Extracted information |
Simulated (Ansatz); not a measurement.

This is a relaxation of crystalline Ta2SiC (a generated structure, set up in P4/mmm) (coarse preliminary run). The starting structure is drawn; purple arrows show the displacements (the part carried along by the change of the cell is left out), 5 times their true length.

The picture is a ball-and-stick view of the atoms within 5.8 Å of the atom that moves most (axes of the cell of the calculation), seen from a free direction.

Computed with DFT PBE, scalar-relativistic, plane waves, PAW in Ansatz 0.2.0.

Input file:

Action item | Everything in the material above from the line that has "This is a relaxation" through the line that has "Computed with DFT" must be duplicated exactly, with no other lines given.

Worked solution |
This is a relaxation of crystalline Ta2SiC (a generated structure, set up in P4/mmm) (coarse preliminary run). The starting structure is drawn; purple arrows show the displacements (the part carried along by the change of the cell is left out), 5 times their true length.

The picture is a ball-and-stick view of the atoms within 5.8 Å of the atom that moves most (axes of the cell of the calculation), seen from a free direction.

Computed with DFT PBE, scalar-relativistic, plane waves, PAW in Ansatz 0.2.0.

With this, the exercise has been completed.